------------------------------------------------------------

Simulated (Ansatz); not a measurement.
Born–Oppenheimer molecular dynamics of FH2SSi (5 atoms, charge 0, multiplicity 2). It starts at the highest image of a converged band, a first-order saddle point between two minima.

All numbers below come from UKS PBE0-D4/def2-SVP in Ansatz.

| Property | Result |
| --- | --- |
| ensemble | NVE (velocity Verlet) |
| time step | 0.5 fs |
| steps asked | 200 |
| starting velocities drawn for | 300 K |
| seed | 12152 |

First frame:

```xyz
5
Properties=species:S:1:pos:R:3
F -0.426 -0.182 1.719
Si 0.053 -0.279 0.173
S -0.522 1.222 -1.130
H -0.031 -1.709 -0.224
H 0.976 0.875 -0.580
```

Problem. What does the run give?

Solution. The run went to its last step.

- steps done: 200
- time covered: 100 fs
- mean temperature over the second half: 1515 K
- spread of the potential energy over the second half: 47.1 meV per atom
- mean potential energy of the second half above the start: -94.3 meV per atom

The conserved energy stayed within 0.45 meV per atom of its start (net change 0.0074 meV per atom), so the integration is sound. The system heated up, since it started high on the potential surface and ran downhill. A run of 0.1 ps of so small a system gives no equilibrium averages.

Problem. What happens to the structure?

------------------------------------------------------------

■ **Work task**: Please reproduce all of the material exactly.

■ **Written reply**:
Simulated (Ansatz); not a measurement.
Born–Oppenheimer molecular dynamics of FH2SSi (5 atoms, charge 0, multiplicity 2). It starts at the highest image of a converged band, a first-order saddle point between two minima.

All numbers below come from UKS PBE0-D4/def2-SVP in Ansatz.

| Property | Result |
| --- | --- |
| ensemble | NVE (velocity Verlet) |
| time step | 0.5 fs |
| steps asked | 200 |
| starting velocities drawn for | 300 K |
| seed | 12152 |

First frame:

```xyz
5
Properties=species:S:1:pos:R:3
F -0.426 -0.182 1.719
Si 0.053 -0.279 0.173
S -0.522 1.222 -1.130
H -0.031 -1.709 -0.224
H 0.976 0.875 -0.580
```

Problem. What does the run give?

Solution. The run went to its last step.

- steps done: 200
- time covered: 100 fs
- mean temperature over the second half: 1515 K
- spread of the potential energy over the second half: 47.1 meV per atom
- mean potential energy of the second half above the start: -94.3 meV per atom

The conserved energy stayed within 0.45 meV per atom of its start (net change 0.0074 meV per atom), so the integration is sound. The system heated up, since it started high on the potential surface and ran downhill. A run of 0.1 ps of so small a system gives no equilibrium averages.

Problem. What happens to the structure?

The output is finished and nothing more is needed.